>>>>
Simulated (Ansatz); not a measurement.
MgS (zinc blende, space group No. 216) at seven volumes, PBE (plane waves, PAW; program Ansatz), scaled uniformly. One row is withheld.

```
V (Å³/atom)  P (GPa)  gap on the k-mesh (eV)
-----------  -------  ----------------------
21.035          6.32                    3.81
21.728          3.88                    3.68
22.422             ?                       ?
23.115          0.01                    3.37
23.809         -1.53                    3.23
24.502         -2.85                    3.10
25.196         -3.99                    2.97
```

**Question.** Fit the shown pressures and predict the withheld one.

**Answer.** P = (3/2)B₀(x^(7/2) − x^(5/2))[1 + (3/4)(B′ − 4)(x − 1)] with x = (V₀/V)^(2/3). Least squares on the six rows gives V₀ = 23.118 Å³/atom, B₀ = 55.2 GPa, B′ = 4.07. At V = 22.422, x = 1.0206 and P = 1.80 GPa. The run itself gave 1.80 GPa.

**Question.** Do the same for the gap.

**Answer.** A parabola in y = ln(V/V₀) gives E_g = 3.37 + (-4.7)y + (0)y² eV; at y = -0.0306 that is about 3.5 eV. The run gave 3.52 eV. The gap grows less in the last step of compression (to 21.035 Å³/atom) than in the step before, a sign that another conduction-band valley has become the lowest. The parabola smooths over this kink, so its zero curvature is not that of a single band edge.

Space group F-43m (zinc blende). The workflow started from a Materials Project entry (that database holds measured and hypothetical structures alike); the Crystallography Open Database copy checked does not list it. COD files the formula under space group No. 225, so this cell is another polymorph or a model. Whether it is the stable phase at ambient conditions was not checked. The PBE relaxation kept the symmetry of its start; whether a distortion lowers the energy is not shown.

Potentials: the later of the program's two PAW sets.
<<<<

Task item: Repeat exactly the lines of the material above, taking the first line, the line with "for the gap.", and every line between them.

Task response:
Simulated (Ansatz); not a measurement.
MgS (zinc blende, space group No. 216) at seven volumes, PBE (plane waves, PAW; program Ansatz), scaled uniformly. One row is withheld.

```
V (Å³/atom)  P (GPa)  gap on the k-mesh (eV)
-----------  -------  ----------------------
21.035          6.32                    3.81
21.728          3.88                    3.68
22.422             ?                       ?
23.115          0.01                    3.37
23.809         -1.53                    3.23
24.502         -2.85                    3.10
25.196         -3.99                    2.97
```

**Question.** Fit the shown pressures and predict the withheld one.

**Answer.** P = (3/2)B₀(x^(7/2) − x^(5/2))[1 + (3/4)(B′ − 4)(x − 1)] with x = (V₀/V)^(2/3). Least squares on the six rows gives V₀ = 23.118 Å³/atom, B₀ = 55.2 GPa, B′ = 4.07. At V = 22.422, x = 1.0206 and P = 1.80 GPa. The run itself gave 1.80 GPa.

**Question.** Do the same for the gap.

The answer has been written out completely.